■ ■ ■ ■ ■

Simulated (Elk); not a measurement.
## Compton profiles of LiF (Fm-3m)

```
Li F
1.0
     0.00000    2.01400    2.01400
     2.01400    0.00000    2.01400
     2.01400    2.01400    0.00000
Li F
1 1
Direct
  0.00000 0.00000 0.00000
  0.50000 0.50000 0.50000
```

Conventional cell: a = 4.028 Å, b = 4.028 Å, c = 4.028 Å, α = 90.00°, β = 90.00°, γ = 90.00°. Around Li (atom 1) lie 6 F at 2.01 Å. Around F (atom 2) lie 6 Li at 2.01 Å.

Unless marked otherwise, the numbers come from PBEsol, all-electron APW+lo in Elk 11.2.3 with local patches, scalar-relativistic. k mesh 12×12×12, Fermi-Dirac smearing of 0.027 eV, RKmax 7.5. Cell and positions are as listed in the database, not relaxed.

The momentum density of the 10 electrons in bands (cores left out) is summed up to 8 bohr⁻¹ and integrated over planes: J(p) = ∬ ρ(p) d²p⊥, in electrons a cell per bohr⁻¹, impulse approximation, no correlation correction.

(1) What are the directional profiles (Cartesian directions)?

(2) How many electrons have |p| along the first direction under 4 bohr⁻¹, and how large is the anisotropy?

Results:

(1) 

■ ■ ■ ■ ■

Work instruction:
Exactly as they appear, retype the lines from the start of the records through the line containing "Conventional cell: a".

Exercise response:
Simulated (Elk); not a measurement.
## Compton profiles of LiF (Fm-3m)

```
Li F
1.0
     0.00000    2.01400    2.01400
     2.01400    0.00000    2.01400
     2.01400    2.01400    0.00000
Li F
1 1
Direct
  0.00000 0.00000 0.00000
  0.50000 0.50000 0.50000
```

Conventional cell: a = 4.028 Å, b = 4.028 Å, c = 4.028 Å, α = 90.00°, β = 90.00°, γ = 90.00°. Around Li (atom 1) lie 6 F at 2.01 Å. Around F (atom 2) lie 6 Li at 2.01 Å.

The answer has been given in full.